▶ WORK INSTRUCTION: Repeat the records below exactly, beginning at the first line and finishing with the line that contains "# Nb6Ir2, PBE: a".

■ ■ ■ ■ ■ ■ ■

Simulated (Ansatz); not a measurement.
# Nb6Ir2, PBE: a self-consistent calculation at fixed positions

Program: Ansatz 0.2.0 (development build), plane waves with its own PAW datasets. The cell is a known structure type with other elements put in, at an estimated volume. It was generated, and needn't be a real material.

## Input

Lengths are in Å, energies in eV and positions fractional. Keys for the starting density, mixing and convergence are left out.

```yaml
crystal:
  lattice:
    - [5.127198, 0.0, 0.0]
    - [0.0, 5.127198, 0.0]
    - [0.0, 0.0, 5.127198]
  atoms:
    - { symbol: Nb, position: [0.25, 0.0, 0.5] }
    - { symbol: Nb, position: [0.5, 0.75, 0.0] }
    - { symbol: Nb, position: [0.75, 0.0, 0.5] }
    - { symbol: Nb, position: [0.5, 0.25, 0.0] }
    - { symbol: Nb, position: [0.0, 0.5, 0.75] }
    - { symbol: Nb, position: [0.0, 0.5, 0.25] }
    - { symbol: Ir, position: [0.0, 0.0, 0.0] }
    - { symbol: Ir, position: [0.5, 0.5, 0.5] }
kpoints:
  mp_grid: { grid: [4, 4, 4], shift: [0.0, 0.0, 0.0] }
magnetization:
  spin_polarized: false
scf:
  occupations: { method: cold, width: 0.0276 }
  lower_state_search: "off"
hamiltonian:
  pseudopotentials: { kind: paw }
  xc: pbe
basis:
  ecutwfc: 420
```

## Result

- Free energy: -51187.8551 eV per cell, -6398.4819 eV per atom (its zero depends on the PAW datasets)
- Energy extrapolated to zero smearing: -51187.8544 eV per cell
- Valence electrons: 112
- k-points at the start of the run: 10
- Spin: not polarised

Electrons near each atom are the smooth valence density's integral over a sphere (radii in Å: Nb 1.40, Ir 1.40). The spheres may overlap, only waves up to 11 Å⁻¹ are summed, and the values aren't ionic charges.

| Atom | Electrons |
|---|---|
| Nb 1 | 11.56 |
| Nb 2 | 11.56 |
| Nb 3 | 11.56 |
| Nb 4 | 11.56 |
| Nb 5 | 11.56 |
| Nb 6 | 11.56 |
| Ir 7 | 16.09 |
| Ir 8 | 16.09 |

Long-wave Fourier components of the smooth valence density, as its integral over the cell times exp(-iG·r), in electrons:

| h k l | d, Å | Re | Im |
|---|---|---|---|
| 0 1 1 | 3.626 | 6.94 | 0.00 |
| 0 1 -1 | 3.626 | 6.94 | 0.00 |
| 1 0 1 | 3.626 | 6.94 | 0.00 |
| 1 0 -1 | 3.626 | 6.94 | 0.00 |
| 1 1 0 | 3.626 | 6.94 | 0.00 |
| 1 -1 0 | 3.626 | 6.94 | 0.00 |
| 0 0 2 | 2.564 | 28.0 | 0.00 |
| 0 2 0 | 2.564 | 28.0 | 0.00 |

■ ■ ■ ■ ■ ■ ■

▶ WRITTEN ANSWER:
Simulated (Ansatz); not a measurement.
# Nb6Ir2, PBE: a self-consistent calculation at fixed positions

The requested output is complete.